==================================================

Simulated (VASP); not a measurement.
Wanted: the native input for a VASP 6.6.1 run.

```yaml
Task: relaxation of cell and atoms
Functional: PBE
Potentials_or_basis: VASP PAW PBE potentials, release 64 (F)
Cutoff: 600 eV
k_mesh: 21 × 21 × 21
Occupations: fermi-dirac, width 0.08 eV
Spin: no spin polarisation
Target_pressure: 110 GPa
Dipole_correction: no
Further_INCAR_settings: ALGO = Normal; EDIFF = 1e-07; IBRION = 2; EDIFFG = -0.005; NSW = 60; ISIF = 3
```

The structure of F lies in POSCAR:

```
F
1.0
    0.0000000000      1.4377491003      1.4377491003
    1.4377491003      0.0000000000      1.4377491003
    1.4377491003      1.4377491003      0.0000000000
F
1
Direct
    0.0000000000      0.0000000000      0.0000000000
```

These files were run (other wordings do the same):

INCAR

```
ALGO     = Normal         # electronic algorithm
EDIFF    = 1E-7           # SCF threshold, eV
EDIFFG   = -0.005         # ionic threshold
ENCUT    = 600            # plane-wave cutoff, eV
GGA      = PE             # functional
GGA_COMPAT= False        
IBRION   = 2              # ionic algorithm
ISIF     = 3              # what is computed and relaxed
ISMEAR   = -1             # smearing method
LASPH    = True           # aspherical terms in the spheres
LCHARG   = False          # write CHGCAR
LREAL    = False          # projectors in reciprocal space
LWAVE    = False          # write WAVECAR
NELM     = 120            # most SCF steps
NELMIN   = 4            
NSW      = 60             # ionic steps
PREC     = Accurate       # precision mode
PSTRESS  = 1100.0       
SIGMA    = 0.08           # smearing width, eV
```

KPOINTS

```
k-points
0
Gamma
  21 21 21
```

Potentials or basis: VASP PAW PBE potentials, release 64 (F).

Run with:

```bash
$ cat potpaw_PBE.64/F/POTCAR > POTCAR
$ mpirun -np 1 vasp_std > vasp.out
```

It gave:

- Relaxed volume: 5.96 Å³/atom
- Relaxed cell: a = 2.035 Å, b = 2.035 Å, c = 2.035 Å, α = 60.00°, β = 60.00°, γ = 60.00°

==================================================

> _Work order_: Every line from the first entry to the line containing "- Relaxed volume: 5.96 Å³/atom" should be transcribed exactly, and nothing beyond it.

> _Task answer_:
Simulated (VASP); not a measurement.
Wanted: the native input for a VASP 6.6.1 run.

```yaml
Task: relaxation of cell and atoms
Functional: PBE
Potentials_or_basis: VASP PAW PBE potentials, release 64 (F)
Cutoff: 600 eV
k_mesh: 21 × 21 × 21
Occupations: fermi-dirac, width 0.08 eV
Spin: no spin polarisation
Target_pressure: 110 GPa
Dipole_correction: no
Further_INCAR_settings: ALGO = Normal; EDIFF = 1e-07; IBRION = 2; EDIFFG = -0.005; NSW = 60; ISIF = 3
```

The structure of F lies in POSCAR:

```
F
1.0
    0.0000000000      1.4377491003      1.4377491003
    1.4377491003      0.0000000000      1.4377491003
    1.4377491003      1.4377491003      0.0000000000
F
1
Direct
    0.0000000000      0.0000000000      0.0000000000
```

These files were run (other wordings do the same):

INCAR

```
ALGO     = Normal         # electronic algorithm
EDIFF    = 1E-7           # SCF threshold, eV
EDIFFG   = -0.005         # ionic threshold
ENCUT    = 600            # plane-wave cutoff, eV
GGA      = PE             # functional
GGA_COMPAT= False        
IBRION   = 2              # ionic algorithm
ISIF     = 3              # what is computed and relaxed
ISMEAR   = -1             # smearing method
LASPH    = True           # aspherical terms in the spheres
LCHARG   = False          # write CHGCAR
LREAL    = False          # projectors in reciprocal space
LWAVE    = False          # write WAVECAR
NELM     = 120            # most SCF steps
NELMIN   = 4            
NSW      = 60             # ionic steps
PREC     = Accurate       # precision mode
PSTRESS  = 1100.0       
SIGMA    = 0.08           # smearing width, eV
```

KPOINTS

```
k-points
0
Gamma
  21 21 21
```

Potentials or basis: VASP PAW PBE potentials, release 64 (F).

Run with:

```bash
$ cat potpaw_PBE.64/F/POTCAR > POTCAR
$ mpirun -np 1 vasp_std > vasp.out
```

It gave:

- Relaxed volume: 5.96 Å³/atom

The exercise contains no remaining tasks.